* Assigned task: Reproduce the entries below exactly, but only from the line containing "- Functional: PBE" to the line containing "- Dipole correction: no", inclusive.

---*---

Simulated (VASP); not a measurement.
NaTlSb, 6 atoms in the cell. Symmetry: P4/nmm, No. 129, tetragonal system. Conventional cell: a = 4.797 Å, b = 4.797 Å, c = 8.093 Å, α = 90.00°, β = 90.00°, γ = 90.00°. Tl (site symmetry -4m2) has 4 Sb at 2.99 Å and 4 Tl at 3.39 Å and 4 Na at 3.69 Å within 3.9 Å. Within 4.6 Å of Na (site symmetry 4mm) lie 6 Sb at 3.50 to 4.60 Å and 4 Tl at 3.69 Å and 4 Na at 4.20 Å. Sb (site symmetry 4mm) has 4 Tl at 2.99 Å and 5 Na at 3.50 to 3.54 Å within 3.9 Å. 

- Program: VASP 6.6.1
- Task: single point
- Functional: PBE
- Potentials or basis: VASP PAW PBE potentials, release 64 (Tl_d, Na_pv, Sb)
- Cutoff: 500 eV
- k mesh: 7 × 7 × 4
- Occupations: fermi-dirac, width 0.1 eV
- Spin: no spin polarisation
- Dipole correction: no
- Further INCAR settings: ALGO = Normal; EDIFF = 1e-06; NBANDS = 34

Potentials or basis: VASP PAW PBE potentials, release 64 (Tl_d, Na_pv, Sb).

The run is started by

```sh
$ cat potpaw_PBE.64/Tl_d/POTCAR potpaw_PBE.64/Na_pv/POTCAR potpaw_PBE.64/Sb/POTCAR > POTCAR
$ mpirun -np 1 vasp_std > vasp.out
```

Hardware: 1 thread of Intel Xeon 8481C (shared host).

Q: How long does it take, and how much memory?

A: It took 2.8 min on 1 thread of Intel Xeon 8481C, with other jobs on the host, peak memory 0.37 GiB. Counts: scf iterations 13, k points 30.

---*---

* Your solution:
- Functional: PBE
- Potentials or basis: VASP PAW PBE potentials, release 64 (Tl_d, Na_pv, Sb)
- Cutoff: 500 eV
- k mesh: 7 × 7 × 4
- Occupations: fermi-dirac, width 0.1 eV
- Spin: no spin polarisation
- Dipole correction: no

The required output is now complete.